TASK ITEM:
All lines up to and including the one that contains "The chain of" are to be transcribed exactly, starting from the first line of the records.

DATASET EXTRACT:
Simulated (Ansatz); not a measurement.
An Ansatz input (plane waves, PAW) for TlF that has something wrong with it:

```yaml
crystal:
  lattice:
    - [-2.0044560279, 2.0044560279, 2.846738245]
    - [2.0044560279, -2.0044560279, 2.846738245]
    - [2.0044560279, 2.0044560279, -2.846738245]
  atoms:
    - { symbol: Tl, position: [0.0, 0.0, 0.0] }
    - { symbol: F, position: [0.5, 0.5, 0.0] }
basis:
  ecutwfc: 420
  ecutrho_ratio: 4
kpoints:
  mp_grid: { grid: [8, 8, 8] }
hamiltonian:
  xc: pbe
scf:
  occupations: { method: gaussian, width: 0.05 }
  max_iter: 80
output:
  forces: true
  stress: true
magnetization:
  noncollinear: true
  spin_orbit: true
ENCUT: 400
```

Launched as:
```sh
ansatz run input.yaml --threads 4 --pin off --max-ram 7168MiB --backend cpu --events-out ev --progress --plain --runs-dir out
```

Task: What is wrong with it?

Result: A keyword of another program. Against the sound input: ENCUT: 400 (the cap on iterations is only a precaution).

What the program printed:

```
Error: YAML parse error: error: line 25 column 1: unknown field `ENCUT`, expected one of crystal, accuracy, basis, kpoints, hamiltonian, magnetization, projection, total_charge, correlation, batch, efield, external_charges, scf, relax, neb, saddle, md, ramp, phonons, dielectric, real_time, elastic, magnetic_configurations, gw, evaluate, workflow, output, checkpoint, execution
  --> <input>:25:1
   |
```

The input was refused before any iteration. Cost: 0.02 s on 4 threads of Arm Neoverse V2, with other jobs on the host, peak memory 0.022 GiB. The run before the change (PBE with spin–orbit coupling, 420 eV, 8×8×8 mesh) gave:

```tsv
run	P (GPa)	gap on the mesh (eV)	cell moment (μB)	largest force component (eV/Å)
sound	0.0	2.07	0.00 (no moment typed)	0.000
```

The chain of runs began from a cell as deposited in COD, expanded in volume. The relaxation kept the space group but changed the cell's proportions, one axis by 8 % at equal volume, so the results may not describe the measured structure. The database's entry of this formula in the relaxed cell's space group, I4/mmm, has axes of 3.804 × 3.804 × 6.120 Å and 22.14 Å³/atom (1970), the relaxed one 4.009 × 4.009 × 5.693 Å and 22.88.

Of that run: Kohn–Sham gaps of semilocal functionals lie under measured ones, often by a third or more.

EXPECTED ANSWER:
Simulated (Ansatz); not a measurement.
An Ansatz input (plane waves, PAW) for TlF that has something wrong with it:

```yaml
crystal:
  lattice:
    - [-2.0044560279, 2.0044560279, 2.846738245]
    - [2.0044560279, -2.0044560279, 2.846738245]
    - [2.0044560279, 2.0044560279, -2.846738245]
  atoms:
    - { symbol: Tl, position: [0.0, 0.0, 0.0] }
    - { symbol: F, position: [0.5, 0.5, 0.0] }
basis:
  ecutwfc: 420
  ecutrho_ratio: 4
kpoints:
  mp_grid: { grid: [8, 8, 8] }
hamiltonian:
  xc: pbe
scf:
  occupations: { method: gaussian, width: 0.05 }
  max_iter: 80
output:
  forces: true
  stress: true
magnetization:
  noncollinear: true
  spin_orbit: true
ENCUT: 400
```

Launched as:
```sh
ansatz run input.yaml --threads 4 --pin off --max-ram 7168MiB --backend cpu --events-out ev --progress --plain --runs-dir out
```

Task: What is wrong with it?

Result: A keyword of another program. Against the sound input: ENCUT: 400 (the cap on iterations is only a precaution).

What the program printed:

```
Error: YAML parse error: error: line 25 column 1: unknown field `ENCUT`, expected one of crystal, accuracy, basis, kpoints, hamiltonian, magnetization, projection, total_charge, correlation, batch, efield, external_charges, scf, relax, neb, saddle, md, ramp, phonons, dielectric, real_time, elastic, magnetic_configurations, gw, evaluate, workflow, output, checkpoint, execution
  --> <input>:25:1
   |
```

The input was refused before any iteration. Cost: 0.02 s on 4 threads of Arm Neoverse V2, with other jobs on the host, peak memory 0.022 GiB. The run before the change (PBE with spin–orbit coupling, 420 eV, 8×8×8 mesh) gave:

```tsv
run	P (GPa)	gap on the mesh (eV)	cell moment (μB)	largest force component (eV/Å)
sound	0.0	2.07	0.00 (no moment typed)	0.000
```

The chain of runs began from a cell as deposited in COD, expanded in volume. The relaxation kept the space group but changed the cell's proportions, one axis by 8 % at equal volume, so the results may not describe the measured structure. The database's entry of this formula in the relaxed cell's space group, I4/mmm, has axes of 3.804 × 3.804 × 6.120 Å and 22.14 Å³/atom (1970), the relaxed one 4.009 × 4.009 × 5.693 Å and 22.88.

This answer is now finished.